......
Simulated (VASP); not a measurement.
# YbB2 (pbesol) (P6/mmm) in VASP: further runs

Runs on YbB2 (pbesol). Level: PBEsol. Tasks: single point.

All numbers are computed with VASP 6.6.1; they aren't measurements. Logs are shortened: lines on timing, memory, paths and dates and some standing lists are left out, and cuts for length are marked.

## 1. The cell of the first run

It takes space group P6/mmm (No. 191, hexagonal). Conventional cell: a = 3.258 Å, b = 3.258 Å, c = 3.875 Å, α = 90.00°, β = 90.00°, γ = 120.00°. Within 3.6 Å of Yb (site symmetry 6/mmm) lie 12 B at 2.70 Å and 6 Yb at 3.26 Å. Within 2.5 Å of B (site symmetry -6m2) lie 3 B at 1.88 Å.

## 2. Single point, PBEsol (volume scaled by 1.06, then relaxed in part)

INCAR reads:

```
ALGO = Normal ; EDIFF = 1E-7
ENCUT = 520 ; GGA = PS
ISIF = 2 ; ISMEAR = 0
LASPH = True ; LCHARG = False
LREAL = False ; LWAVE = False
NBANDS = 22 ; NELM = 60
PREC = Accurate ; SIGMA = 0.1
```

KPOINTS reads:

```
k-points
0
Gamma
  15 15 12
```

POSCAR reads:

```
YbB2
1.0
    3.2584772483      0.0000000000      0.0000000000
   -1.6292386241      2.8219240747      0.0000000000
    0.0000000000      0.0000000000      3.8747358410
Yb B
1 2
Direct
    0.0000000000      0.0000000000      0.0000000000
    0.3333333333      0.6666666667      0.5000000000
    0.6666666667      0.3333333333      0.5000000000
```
......

BRIEF
When you answer, repeat all of the material exactly as given.

EXERCISE RESULT
Simulated (VASP); not a measurement.
# YbB2 (pbesol) (P6/mmm) in VASP: further runs

Runs on YbB2 (pbesol). Level: PBEsol. Tasks: single point.

All numbers are computed with VASP 6.6.1; they aren't measurements. Logs are shortened: lines on timing, memory, paths and dates and some standing lists are left out, and cuts for length are marked.

## 1. The cell of the first run

It takes space group P6/mmm (No. 191, hexagonal). Conventional cell: a = 3.258 Å, b = 3.258 Å, c = 3.875 Å, α = 90.00°, β = 90.00°, γ = 120.00°. Within 3.6 Å of Yb (site symmetry 6/mmm) lie 12 B at 2.70 Å and 6 Yb at 3.26 Å. Within 2.5 Å of B (site symmetry -6m2) lie 3 B at 1.88 Å.

## 2. Single point, PBEsol (volume scaled by 1.06, then relaxed in part)

INCAR reads:

```
ALGO = Normal ; EDIFF = 1E-7
ENCUT = 520 ; GGA = PS
ISIF = 2 ; ISMEAR = 0
LASPH = True ; LCHARG = False
LREAL = False ; LWAVE = False
NBANDS = 22 ; NELM = 60
PREC = Accurate ; SIGMA = 0.1
```

KPOINTS reads:

```
k-points
0
Gamma
  15 15 12
```

POSCAR reads:

```
YbB2
1.0
    3.2584772483      0.0000000000      0.0000000000
   -1.6292386241      2.8219240747      0.0000000000
    0.0000000000      0.0000000000      3.8747358410
Yb B
1 2
Direct
    0.0000000000      0.0000000000      0.0000000000
    0.3333333333      0.6666666667      0.5000000000
    0.6666666667      0.3333333333      0.5000000000
```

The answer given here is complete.